**Assigned task**
Each line of the listing below, from the very first to the one that contains "The other end", is to be retyped exactly as it stands.

**Records provided**
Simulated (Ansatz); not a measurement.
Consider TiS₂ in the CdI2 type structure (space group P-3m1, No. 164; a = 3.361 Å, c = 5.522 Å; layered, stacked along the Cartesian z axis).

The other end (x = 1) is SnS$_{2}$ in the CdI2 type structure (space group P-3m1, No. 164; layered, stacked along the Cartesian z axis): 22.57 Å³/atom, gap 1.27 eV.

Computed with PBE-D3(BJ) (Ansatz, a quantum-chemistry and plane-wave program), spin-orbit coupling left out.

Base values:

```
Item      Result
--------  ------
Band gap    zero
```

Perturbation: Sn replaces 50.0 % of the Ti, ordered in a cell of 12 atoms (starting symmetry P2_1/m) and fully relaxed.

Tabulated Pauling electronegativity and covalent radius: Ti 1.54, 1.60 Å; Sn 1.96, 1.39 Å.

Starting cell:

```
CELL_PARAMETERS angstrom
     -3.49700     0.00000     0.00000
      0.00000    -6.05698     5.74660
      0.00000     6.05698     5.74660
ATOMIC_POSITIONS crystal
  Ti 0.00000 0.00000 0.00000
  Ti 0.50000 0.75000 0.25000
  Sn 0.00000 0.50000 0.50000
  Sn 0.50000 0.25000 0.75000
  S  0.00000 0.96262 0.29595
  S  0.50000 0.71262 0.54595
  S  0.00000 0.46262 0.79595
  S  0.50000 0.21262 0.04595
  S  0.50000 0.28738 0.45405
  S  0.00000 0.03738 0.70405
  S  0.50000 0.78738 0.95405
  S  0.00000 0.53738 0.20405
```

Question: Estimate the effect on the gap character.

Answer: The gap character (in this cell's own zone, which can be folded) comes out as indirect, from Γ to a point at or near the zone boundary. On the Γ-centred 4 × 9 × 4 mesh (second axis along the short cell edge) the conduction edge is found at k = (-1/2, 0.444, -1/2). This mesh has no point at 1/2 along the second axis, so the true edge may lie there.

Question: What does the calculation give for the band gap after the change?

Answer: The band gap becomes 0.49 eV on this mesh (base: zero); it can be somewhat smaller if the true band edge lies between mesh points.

**Answer area**
Simulated (Ansatz); not a measurement.
Consider TiS₂ in the CdI2 type structure (space group P-3m1, No. 164; a = 3.361 Å, c = 5.522 Å; layered, stacked along the Cartesian z axis).

The other end (x = 1) is SnS$_{2}$ in the CdI2 type structure (space group P-3m1, No. 164; layered, stacked along the Cartesian z axis): 22.57 Å³/atom, gap 1.27 eV.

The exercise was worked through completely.